RECORD EXCERPTS:
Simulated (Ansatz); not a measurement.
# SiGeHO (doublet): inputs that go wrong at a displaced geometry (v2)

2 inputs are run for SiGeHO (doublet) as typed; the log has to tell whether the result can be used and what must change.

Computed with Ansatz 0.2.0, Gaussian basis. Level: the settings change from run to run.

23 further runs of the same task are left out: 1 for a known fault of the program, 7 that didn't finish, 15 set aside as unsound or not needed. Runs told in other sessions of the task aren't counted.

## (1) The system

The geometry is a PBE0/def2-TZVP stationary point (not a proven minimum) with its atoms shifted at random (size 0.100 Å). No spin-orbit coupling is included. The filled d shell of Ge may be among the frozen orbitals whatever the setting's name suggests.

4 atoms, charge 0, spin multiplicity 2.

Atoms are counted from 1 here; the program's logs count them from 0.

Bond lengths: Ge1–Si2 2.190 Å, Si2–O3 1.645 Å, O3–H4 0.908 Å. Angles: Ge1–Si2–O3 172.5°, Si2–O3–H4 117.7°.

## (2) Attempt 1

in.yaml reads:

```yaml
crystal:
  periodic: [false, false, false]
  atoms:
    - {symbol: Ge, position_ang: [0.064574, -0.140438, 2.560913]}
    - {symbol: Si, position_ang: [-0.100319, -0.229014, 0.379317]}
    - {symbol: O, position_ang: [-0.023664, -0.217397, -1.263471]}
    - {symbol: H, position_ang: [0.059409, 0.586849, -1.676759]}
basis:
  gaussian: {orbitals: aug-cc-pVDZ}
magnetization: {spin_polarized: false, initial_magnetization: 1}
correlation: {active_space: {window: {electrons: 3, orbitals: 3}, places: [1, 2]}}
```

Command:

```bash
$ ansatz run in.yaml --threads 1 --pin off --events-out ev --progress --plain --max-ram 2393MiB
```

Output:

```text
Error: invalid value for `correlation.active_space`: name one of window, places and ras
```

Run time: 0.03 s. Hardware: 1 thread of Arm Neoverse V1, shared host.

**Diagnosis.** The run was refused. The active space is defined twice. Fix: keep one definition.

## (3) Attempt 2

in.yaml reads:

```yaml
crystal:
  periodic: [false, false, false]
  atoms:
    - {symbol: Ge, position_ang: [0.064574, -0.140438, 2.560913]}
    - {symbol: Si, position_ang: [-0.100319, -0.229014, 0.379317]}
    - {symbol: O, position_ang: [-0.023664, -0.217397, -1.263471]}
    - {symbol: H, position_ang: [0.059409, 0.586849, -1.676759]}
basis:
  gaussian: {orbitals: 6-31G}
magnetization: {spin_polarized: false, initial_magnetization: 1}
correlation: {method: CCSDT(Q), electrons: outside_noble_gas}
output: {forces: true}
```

WORK ORDER:
Once the line with "2 inputs are" is found in the records above, print exactly that line and every line after it through the line with "## (1) The system".

EXERCISE ANSWER:
2 inputs are run for SiGeHO (doublet) as typed; the log has to tell whether the result can be used and what must change.

Computed with Ansatz 0.2.0, Gaussian basis. Level: the settings change from run to run.

23 further runs of the same task are left out: 1 for a known fault of the program, 7 that didn't finish, 15 set aside as unsound or not needed. Runs told in other sessions of the task aren't counted.

## (1) The system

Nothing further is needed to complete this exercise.